[Action item]
Repeat word for word the opening stretch of the entries, from the first line through the line containing "Program: VASP 6.6.1.".

*** Opening Recorded data ***

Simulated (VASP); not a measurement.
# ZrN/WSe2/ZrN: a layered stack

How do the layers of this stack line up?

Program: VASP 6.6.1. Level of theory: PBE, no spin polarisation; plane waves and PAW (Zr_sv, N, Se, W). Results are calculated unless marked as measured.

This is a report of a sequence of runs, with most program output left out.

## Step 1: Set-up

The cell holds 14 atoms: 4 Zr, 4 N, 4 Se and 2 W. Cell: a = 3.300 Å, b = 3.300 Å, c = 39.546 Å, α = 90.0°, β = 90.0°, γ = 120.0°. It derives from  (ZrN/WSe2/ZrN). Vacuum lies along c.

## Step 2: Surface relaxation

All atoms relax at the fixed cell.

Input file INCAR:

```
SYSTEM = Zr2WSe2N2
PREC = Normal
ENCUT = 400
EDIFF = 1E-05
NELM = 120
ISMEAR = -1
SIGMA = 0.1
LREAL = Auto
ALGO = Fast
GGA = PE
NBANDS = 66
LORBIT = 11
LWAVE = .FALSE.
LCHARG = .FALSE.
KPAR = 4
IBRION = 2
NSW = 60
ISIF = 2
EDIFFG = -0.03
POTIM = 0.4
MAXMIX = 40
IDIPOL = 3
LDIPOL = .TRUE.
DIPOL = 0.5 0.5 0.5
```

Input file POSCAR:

*** Closing Recorded data ***

[Task response]
Simulated (VASP); not a measurement.
# ZrN/WSe2/ZrN: a layered stack

How do the layers of this stack line up?

Program: VASP 6.6.1. Level of theory: PBE, no spin polarisation; plane waves and PAW (Zr_sv, N, Se, W). Results are calculated unless marked as measured.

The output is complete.